▬▬▬▬▬▬

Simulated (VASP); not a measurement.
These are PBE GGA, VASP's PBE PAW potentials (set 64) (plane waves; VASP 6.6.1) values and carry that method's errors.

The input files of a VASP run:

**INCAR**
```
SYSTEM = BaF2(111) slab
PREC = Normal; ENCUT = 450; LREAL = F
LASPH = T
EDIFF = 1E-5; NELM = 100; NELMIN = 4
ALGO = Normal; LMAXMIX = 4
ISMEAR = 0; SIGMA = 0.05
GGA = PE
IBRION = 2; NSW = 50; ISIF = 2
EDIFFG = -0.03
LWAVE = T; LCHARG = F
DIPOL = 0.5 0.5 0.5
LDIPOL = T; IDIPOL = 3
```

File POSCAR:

▬▬▬▬▬▬

# [Work item]
Transcribe the full listing above without leaving anything out.

# [Your response]
Simulated (VASP); not a measurement.
These are PBE GGA, VASP's PBE PAW potentials (set 64) (plane waves; VASP 6.6.1) values and carry that method's errors.

The input files of a VASP run:

**INCAR**
```
SYSTEM = BaF2(111) slab
PREC = Normal; ENCUT = 450; LREAL = F
LASPH = T
EDIFF = 1E-5; NELM = 100; NELMIN = 4
ALGO = Normal; LMAXMIX = 4
ISMEAR = 0; SIGMA = 0.05
GGA = PE
IBRION = 2; NSW = 50; ISIF = 2
EDIFFG = -0.03
LWAVE = T; LCHARG = F
DIPOL = 0.5 0.5 0.5
LDIPOL = T; IDIPOL = 3
```

File POSCAR:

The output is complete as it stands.